**REQUIREMENT**.
When you transcribe the records that follow, reproduce each line exactly as given.

*** Begin section ***
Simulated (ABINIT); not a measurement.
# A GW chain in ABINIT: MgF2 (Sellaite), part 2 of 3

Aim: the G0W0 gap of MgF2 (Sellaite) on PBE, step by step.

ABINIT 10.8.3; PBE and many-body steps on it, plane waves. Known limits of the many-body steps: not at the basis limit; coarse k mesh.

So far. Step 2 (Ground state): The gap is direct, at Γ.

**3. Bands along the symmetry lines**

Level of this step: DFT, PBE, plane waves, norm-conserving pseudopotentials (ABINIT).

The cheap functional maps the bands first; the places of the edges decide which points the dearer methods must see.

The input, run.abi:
*** End section ***

**ANSWER SPACE**.
Simulated (ABINIT); not a measurement.
# A GW chain in ABINIT: MgF2 (Sellaite), part 2 of 3

Aim: the G0W0 gap of MgF2 (Sellaite) on PBE, step by step.

ABINIT 10.8.3; PBE and many-body steps on it, plane waves. Known limits of the many-body steps: not at the basis limit; coarse k mesh.

So far. Step 2 (Ground state): The gap is direct, at Γ.

**3. Bands along the symmetry lines**

Level of this step: DFT, PBE, plane waves, norm-conserving pseudopotentials (ABINIT).

The cheap functional maps the bands first; the places of the edges decide which points the dearer methods must see.

The input, run.abi:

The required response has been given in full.